▶ _Record excerpts_
###

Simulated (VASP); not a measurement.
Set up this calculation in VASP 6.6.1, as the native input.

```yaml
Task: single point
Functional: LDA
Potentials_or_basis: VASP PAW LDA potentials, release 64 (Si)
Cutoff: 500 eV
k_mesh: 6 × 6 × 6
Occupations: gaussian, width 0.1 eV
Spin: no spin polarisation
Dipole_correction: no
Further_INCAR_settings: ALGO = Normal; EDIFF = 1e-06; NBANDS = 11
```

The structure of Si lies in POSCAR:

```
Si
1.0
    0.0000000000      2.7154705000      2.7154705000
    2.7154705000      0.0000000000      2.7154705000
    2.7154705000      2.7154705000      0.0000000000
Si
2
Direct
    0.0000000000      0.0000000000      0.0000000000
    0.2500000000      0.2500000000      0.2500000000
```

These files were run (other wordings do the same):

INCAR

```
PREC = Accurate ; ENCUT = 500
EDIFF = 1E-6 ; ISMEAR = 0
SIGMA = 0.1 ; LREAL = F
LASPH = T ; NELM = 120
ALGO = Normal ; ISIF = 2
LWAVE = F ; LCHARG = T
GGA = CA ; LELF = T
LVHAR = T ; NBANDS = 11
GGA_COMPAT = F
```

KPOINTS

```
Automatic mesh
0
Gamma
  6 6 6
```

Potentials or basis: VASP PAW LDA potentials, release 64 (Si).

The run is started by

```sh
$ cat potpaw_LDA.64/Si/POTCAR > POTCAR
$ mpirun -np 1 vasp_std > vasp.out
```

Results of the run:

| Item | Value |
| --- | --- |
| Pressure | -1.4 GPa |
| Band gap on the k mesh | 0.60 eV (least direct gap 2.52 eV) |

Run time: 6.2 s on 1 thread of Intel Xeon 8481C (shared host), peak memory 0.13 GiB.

###

▶ _Work order_
All that should be written out is the stretch of lines above between the one holding "Results of the" and the one holding "gap 2.52 eV) |", inclusive, exactly as given.

▶ _Exercise output_
Results of the run:

| Item | Value |
| --- | --- |
| Pressure | -1.4 GPa |
| Band gap on the k mesh | 0.60 eV (least direct gap 2.52 eV) |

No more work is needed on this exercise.